*Available data*.
──────
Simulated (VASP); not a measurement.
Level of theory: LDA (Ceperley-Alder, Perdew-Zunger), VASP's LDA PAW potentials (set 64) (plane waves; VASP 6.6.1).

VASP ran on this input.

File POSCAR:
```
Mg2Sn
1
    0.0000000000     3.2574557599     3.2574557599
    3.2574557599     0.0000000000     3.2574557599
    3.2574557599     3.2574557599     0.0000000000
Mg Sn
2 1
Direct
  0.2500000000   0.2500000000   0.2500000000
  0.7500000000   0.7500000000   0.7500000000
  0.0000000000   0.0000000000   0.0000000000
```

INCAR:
──────

*Work item*. The whole of the material above is to be restated exactly.

*Response*.
Simulated (VASP); not a measurement.
Level of theory: LDA (Ceperley-Alder, Perdew-Zunger), VASP's LDA PAW potentials (set 64) (plane waves; VASP 6.6.1).

VASP ran on this input.

File POSCAR:
```
Mg2Sn
1
    0.0000000000     3.2574557599     3.2574557599
    3.2574557599     0.0000000000     3.2574557599
    3.2574557599     3.2574557599     0.0000000000
Mg Sn
2 1
Direct
  0.2500000000   0.2500000000   0.2500000000
  0.7500000000   0.7500000000   0.7500000000
  0.0000000000   0.0000000000   0.0000000000
```

INCAR:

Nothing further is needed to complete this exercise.